> **DATASET ENTRIES**:
--- START ---
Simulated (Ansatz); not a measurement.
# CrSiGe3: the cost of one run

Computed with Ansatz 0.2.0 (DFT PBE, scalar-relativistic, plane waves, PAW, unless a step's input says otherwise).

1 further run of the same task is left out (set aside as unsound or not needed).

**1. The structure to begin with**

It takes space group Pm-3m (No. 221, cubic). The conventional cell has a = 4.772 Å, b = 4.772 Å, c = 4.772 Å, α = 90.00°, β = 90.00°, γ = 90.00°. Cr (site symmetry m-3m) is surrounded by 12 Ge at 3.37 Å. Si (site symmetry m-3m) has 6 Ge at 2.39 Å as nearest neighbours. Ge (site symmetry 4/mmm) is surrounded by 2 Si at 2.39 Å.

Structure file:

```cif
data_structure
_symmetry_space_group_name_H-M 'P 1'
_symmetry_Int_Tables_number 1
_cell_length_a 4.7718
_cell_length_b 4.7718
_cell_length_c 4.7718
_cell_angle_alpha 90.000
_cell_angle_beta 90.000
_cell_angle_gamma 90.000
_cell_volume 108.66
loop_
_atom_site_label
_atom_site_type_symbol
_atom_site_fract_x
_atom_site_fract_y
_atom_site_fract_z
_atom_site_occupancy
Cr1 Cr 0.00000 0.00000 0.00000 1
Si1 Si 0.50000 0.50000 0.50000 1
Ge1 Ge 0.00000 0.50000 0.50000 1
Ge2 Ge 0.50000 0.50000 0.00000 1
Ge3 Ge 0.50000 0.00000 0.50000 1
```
--- END ---

> **ACTION ITEM**: The full set of entries must be transcribed exactly.

> **TASK OUTPUT**:
Simulated (Ansatz); not a measurement.
# CrSiGe3: the cost of one run

Computed with Ansatz 0.2.0 (DFT PBE, scalar-relativistic, plane waves, PAW, unless a step's input says otherwise).

1 further run of the same task is left out (set aside as unsound or not needed).

**1. The structure to begin with**

It takes space group Pm-3m (No. 221, cubic). The conventional cell has a = 4.772 Å, b = 4.772 Å, c = 4.772 Å, α = 90.00°, β = 90.00°, γ = 90.00°. Cr (site symmetry m-3m) is surrounded by 12 Ge at 3.37 Å. Si (site symmetry m-3m) has 6 Ge at 2.39 Å as nearest neighbours. Ge (site symmetry 4/mmm) is surrounded by 2 Si at 2.39 Å.

Structure file:

```cif
data_structure
_symmetry_space_group_name_H-M 'P 1'
_symmetry_Int_Tables_number 1
_cell_length_a 4.7718
_cell_length_b 4.7718
_cell_length_c 4.7718
_cell_angle_alpha 90.000
_cell_angle_beta 90.000
_cell_angle_gamma 90.000
_cell_volume 108.66
loop_
_atom_site_label
_atom_site_type_symbol
_atom_site_fract_x
_atom_site_fract_y
_atom_site_fract_z
_atom_site_occupancy
Cr1 Cr 0.00000 0.00000 0.00000 1
Si1 Si 0.50000 0.50000 0.50000 1
Ge1 Ge 0.00000 0.50000 0.50000 1
Ge2 Ge 0.50000 0.50000 0.00000 1
Ge3 Ge 0.50000 0.00000 0.50000 1
```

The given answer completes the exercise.